# BRIEF:
Could you reproduce the lines below from the one with "Everything below comes" through the one with "## Step 2: Band structure, PBEsol"? Keep both ends and add nothing.

# MATERIAL PROVIDED:
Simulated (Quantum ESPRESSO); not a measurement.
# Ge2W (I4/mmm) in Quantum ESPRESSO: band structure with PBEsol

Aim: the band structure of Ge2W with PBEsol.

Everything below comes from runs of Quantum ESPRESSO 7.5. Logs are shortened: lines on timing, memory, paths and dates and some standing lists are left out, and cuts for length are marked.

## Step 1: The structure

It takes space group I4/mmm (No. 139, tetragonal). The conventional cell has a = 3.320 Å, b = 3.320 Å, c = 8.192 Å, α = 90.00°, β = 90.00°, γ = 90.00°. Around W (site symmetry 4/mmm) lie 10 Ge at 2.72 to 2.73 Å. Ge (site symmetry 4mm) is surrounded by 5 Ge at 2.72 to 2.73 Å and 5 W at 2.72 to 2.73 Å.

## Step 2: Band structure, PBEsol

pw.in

# PROBLEM SOLUTION:
Everything below comes from runs of Quantum ESPRESSO 7.5. Logs are shortened: lines on timing, memory, paths and dates and some standing lists are left out, and cuts for length are marked.

## Step 1: The structure

It takes space group I4/mmm (No. 139, tetragonal). The conventional cell has a = 3.320 Å, b = 3.320 Å, c = 8.192 Å, α = 90.00°, β = 90.00°, γ = 90.00°. Around W (site symmetry 4/mmm) lie 10 Ge at 2.72 to 2.73 Å. Ge (site symmetry 4mm) is surrounded by 5 Ge at 2.72 to 2.73 Å and 5 W at 2.72 to 2.73 Å.

## Step 2: Band structure, PBEsol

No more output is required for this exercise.